DATA FOR REVIEW —
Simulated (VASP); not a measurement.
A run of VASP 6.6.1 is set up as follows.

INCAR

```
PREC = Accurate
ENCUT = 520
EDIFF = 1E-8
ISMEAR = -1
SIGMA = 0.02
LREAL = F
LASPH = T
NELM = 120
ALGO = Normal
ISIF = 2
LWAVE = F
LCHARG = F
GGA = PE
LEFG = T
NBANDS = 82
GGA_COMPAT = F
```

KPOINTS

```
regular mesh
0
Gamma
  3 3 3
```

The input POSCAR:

BRIEF —
Each line of the data must be retyped exactly as written.

ANSWER SECTION —
Simulated (VASP); not a measurement.
A run of VASP 6.6.1 is set up as follows.

INCAR

```
PREC = Accurate
ENCUT = 520
EDIFF = 1E-8
ISMEAR = -1
SIGMA = 0.02
LREAL = F
LASPH = T
NELM = 120
ALGO = Normal
ISIF = 2
LWAVE = F
LCHARG = F
GGA = PE
LEFG = T
NBANDS = 82
GGA_COMPAT = F
```

KPOINTS

```
regular mesh
0
Gamma
  3 3 3
```

The input POSCAR:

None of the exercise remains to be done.